◇ ◇ ◇ ◇ ◇
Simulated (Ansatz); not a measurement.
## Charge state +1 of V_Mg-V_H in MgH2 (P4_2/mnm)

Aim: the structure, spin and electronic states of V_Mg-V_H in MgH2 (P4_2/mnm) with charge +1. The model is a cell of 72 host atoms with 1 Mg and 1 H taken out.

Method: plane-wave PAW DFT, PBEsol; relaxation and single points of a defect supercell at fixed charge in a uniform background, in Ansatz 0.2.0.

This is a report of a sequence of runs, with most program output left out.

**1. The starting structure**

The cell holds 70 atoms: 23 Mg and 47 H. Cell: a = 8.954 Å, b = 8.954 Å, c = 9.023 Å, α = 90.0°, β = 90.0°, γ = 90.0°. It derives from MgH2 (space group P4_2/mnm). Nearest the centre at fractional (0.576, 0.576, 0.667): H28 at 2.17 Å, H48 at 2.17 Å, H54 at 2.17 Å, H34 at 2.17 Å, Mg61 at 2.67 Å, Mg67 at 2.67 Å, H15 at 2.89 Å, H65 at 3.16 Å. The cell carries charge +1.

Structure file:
◇ ◇ ◇ ◇ ◇

Restate the listing in full, preserving every word.

TASK SOLUTION -
Simulated (Ansatz); not a measurement.
## Charge state +1 of V_Mg-V_H in MgH2 (P4_2/mnm)

Aim: the structure, spin and electronic states of V_Mg-V_H in MgH2 (P4_2/mnm) with charge +1. The model is a cell of 72 host atoms with 1 Mg and 1 H taken out.

Method: plane-wave PAW DFT, PBEsol; relaxation and single points of a defect supercell at fixed charge in a uniform background, in Ansatz 0.2.0.

This is a report of a sequence of runs, with most program output left out.

**1. The starting structure**

The cell holds 70 atoms: 23 Mg and 47 H. Cell: a = 8.954 Å, b = 8.954 Å, c = 9.023 Å, α = 90.0°, β = 90.0°, γ = 90.0°. It derives from MgH2 (space group P4_2/mnm). Nearest the centre at fractional (0.576, 0.576, 0.667): H28 at 2.17 Å, H48 at 2.17 Å, H54 at 2.17 Å, H34 at 2.17 Å, Mg61 at 2.67 Å, Mg67 at 2.67 Å, H15 at 2.89 Å, H65 at 3.16 Å. The cell carries charge +1.

Structure file:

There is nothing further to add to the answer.